------------------------
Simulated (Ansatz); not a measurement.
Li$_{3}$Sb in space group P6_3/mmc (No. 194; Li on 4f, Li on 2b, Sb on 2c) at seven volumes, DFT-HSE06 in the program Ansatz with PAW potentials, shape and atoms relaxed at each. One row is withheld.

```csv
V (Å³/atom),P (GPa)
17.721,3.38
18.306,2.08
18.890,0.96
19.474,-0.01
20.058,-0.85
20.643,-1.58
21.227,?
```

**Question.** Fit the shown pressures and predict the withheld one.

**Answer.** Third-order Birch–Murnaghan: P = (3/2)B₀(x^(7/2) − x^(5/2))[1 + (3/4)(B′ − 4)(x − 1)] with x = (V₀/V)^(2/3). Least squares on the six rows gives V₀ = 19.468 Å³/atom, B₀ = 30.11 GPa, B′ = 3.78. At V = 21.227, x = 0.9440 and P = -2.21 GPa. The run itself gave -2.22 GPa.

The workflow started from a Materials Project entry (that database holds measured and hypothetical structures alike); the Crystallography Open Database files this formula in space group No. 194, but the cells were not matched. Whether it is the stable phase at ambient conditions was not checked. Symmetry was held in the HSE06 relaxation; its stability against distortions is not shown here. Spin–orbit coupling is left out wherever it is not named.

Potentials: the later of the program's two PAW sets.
------------------------

- Assignment -
Please output exactly the lines between the one holding "gave -2.22 GPa." and the one holding "The workflow started" in the records above, inclusive, and nothing more.

- Task result -
**Answer.** Third-order Birch–Murnaghan: P = (3/2)B₀(x^(7/2) − x^(5/2))[1 + (3/4)(B′ − 4)(x − 1)] with x = (V₀/V)^(2/3). Least squares on the six rows gives V₀ = 19.468 Å³/atom, B₀ = 30.11 GPa, B′ = 3.78. At V = 21.227, x = 0.9440 and P = -2.21 GPa. The run itself gave -2.22 GPa.

The workflow started from a Materials Project entry (that database holds measured and hypothetical structures alike); the Crystallography Open Database files this formula in space group No. 194, but the cells were not matched. Whether it is the stable phase at ambient conditions was not checked. Symmetry was held in the HSE06 relaxation; its stability against distortions is not shown here. Spin–orbit coupling is left out wherever it is not named.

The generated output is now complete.